- _Work task_
Retype, word for word, every line from the one holding "# Sn seen along its three axes" through the one holding "Down c the outline" in the entries below, both included, and only those lines.

- _Information given_
BEGIN

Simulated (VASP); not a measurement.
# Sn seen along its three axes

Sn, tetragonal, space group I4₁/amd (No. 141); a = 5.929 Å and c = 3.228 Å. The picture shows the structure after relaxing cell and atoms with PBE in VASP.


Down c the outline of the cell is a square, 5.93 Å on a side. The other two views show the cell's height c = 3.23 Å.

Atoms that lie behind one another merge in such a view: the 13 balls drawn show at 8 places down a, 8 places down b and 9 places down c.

END

- _Written reply_
# Sn seen along its three axes

Sn, tetragonal, space group I4₁/amd (No. 141); a = 5.929 Å and c = 3.228 Å. The picture shows the structure after relaxing cell and atoms with PBE in VASP.


Down c the outline of the cell is a square, 5.93 Å on a side. The other two views show the cell's height c = 3.23 Å.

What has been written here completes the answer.